DATA FOR ANALYSIS:
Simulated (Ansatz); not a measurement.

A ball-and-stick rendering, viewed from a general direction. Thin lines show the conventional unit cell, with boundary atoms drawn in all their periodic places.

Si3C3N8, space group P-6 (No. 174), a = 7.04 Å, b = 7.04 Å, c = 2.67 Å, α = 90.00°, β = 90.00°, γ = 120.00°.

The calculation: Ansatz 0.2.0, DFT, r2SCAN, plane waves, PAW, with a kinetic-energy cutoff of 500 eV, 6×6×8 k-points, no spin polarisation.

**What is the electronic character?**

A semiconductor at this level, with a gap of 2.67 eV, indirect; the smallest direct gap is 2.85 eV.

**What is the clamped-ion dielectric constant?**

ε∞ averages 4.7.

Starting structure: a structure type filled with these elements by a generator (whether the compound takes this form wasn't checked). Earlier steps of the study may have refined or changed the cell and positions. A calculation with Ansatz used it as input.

WORK TASK: Output the whole of the material above, exactly.

ANSWER BOX:
Simulated (Ansatz); not a measurement.

A ball-and-stick rendering, viewed from a general direction. Thin lines show the conventional unit cell, with boundary atoms drawn in all their periodic places.

Si3C3N8, space group P-6 (No. 174), a = 7.04 Å, b = 7.04 Å, c = 2.67 Å, α = 90.00°, β = 90.00°, γ = 120.00°.

The calculation: Ansatz 0.2.0, DFT, r2SCAN, plane waves, PAW, with a kinetic-energy cutoff of 500 eV, 6×6×8 k-points, no spin polarisation.

**What is the electronic character?**

A semiconductor at this level, with a gap of 2.67 eV, indirect; the smallest direct gap is 2.85 eV.

**What is the clamped-ion dielectric constant?**

ε∞ averages 4.7.

Starting structure: a structure type filled with these elements by a generator (whether the compound takes this form wasn't checked). Earlier steps of the study may have refined or changed the cell and positions. A calculation with Ansatz used it as input.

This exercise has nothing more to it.